Could you reproduce, from the records below, everything from the line with "# 1H-WS₂ monolayer: projected" down to the line with "At the top of", keeping both of those lines and changing nothing?

**Record excerpts**
+ + +

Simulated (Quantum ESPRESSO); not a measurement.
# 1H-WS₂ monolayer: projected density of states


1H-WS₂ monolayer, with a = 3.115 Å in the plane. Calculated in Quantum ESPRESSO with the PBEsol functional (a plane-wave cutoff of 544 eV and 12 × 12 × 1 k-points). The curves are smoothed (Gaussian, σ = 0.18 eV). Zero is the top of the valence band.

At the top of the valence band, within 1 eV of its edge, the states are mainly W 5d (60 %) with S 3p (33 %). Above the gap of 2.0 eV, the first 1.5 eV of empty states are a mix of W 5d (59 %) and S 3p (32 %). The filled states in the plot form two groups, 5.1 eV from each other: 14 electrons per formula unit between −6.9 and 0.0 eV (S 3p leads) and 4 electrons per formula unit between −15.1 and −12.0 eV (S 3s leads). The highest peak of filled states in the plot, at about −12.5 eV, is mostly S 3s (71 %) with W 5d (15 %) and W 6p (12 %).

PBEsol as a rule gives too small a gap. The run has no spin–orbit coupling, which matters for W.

+ + +

**Result**
# 1H-WS₂ monolayer: projected density of states


1H-WS₂ monolayer, with a = 3.115 Å in the plane. Calculated in Quantum ESPRESSO with the PBEsol functional (a plane-wave cutoff of 544 eV and 12 × 12 × 1 k-points). The curves are smoothed (Gaussian, σ = 0.18 eV). Zero is the top of the valence band.

At the top of the valence band, within 1 eV of its edge, the states are mainly W 5d (60 %) with S 3p (33 %). Above the gap of 2.0 eV, the first 1.5 eV of empty states are a mix of W 5d (59 %) and S 3p (32 %). The filled states in the plot form two groups, 5.1 eV from each other: 14 electrons per formula unit between −6.9 and 0.0 eV (S 3p leads) and 4 electrons per formula unit between −15.1 and −12.0 eV (S 3s leads). The highest peak of filled states in the plot, at about −12.5 eV, is mostly S 3s (71 %) with W 5d (15 %) and W 6p (12 %).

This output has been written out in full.